▼

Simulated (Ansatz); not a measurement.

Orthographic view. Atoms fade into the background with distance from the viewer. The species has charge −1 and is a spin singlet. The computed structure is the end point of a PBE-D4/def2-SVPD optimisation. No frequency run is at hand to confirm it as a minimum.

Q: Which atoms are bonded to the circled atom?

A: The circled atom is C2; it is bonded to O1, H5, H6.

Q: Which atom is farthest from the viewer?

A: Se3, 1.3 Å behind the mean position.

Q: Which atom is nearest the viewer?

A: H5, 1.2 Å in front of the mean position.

▲

Copy each entry above exactly, character for character.

* Result:
Simulated (Ansatz); not a measurement.

Orthographic view. Atoms fade into the background with distance from the viewer. The species has charge −1 and is a spin singlet. The computed structure is the end point of a PBE-D4/def2-SVPD optimisation. No frequency run is at hand to confirm it as a minimum.

Q: Which atoms are bonded to the circled atom?

A: The circled atom is C2; it is bonded to O1, H5, H6.

Q: Which atom is farthest from the viewer?

A: Se3, 1.3 Å behind the mean position.

Q: Which atom is nearest the viewer?

A: H5, 1.2 Å in front of the mean position.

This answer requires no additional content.